☆ ☆ ☆ ☆

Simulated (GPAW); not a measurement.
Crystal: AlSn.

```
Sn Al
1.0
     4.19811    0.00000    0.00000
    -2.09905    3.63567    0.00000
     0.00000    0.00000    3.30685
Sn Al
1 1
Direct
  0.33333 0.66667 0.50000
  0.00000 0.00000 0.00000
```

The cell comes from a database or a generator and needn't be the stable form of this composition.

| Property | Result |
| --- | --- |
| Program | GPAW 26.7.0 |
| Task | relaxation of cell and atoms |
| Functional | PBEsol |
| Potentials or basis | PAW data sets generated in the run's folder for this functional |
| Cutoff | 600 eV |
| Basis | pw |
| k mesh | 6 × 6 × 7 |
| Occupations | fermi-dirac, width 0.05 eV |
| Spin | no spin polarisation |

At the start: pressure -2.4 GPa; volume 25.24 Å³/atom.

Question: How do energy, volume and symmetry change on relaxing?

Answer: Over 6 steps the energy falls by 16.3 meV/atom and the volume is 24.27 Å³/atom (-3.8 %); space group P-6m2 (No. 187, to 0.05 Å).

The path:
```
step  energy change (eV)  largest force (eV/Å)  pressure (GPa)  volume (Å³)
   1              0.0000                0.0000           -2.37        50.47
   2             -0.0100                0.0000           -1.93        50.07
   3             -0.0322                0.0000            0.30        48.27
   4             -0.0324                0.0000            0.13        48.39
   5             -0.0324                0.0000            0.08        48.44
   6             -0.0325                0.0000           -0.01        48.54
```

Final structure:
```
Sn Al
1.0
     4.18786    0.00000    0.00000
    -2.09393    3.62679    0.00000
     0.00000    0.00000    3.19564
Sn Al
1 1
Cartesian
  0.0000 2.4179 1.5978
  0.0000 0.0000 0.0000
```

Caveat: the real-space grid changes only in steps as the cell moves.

☆ ☆ ☆ ☆

Word for word, restate the lines above from the line containing "Crystal: AlSn." through the line containing "At the start: pressure", with both included and nothing else.

■ Task answer
Crystal: AlSn.

```
Sn Al
1.0
     4.19811    0.00000    0.00000
    -2.09905    3.63567    0.00000
     0.00000    0.00000    3.30685
Sn Al
1 1
Direct
  0.33333 0.66667 0.50000
  0.00000 0.00000 0.00000
```

The cell comes from a database or a generator and needn't be the stable form of this composition.

| Property | Result |
| --- | --- |
| Program | GPAW 26.7.0 |
| Task | relaxation of cell and atoms |
| Functional | PBEsol |
| Potentials or basis | PAW data sets generated in the run's folder for this functional |
| Cutoff | 600 eV |
| Basis | pw |
| k mesh | 6 × 6 × 7 |
| Occupations | fermi-dirac, width 0.05 eV |
| Spin | no spin polarisation |

At the start: pressure -2.4 GPa; volume 25.24 Å³/atom.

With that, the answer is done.